## WORK ORDER:
Wherever the line with "POTCAR, in this" sits in the listing below, transcribe from it up to and including the line with "Output of the", exactly, and leave the remaining lines out.

## DATASET:
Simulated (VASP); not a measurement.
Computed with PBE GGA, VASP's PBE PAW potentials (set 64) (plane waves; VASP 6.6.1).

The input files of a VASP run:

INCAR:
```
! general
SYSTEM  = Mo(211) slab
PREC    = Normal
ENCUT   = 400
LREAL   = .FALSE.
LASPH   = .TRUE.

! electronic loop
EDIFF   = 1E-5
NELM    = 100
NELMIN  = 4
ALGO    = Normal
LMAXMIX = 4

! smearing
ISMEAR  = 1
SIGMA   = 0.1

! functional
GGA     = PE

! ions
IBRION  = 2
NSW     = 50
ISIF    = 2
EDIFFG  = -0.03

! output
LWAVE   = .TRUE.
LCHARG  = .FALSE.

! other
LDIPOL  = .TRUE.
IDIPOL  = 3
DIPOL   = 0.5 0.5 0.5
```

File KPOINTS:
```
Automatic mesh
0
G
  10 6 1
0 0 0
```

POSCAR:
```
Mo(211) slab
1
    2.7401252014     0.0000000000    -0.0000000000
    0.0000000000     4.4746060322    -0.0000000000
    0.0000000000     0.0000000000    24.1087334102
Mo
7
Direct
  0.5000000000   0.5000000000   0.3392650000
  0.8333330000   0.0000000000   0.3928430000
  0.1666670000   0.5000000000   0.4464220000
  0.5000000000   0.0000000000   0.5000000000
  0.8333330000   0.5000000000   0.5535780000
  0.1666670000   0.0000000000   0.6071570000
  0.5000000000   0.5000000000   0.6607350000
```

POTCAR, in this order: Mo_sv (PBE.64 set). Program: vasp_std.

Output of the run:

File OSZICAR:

## TASK RESULT:
POTCAR, in this order: Mo_sv (PBE.64 set). Program: vasp_std.

Output of the run:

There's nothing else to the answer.